# ACTION ITEM
Write out, please, the lines from the beginning of the material to the line with "# Two inputs for KMo3S3", including both ends and nothing else.

──────── EXTRACTED RECORDS

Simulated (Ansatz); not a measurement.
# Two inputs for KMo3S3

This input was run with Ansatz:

────────────────

# TASK OUTPUT
Simulated (Ansatz); not a measurement.
# Two inputs for KMo3S3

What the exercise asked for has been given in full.